→ REQUIREMENT: Your output should be the entries below, from the first line up to and including the line with "the Fermi level).", reproduced exactly and with no other lines.

DATA FOR ANALYSIS: Begin

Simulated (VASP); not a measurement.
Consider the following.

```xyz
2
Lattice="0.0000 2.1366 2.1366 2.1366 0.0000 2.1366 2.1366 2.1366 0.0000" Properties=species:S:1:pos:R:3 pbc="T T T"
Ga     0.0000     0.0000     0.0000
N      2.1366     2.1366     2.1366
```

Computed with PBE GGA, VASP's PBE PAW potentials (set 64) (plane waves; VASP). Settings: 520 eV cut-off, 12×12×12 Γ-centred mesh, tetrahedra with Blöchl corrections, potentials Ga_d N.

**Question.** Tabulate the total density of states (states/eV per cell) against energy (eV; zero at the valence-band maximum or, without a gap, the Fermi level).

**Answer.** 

DATA FOR ANALYSIS: End

→ TASK RESPONSE:
Simulated (VASP); not a measurement.
Consider the following.

```xyz
2
Lattice="0.0000 2.1366 2.1366 2.1366 0.0000 2.1366 2.1366 2.1366 0.0000" Properties=species:S:1:pos:R:3 pbc="T T T"
Ga     0.0000     0.0000     0.0000
N      2.1366     2.1366     2.1366
```

Computed with PBE GGA, VASP's PBE PAW potentials (set 64) (plane waves; VASP). Settings: 520 eV cut-off, 12×12×12 Γ-centred mesh, tetrahedra with Blöchl corrections, potentials Ga_d N.

**Question.** Tabulate the total density of states (states/eV per cell) against energy (eV; zero at the valence-band maximum or, without a gap, the Fermi level).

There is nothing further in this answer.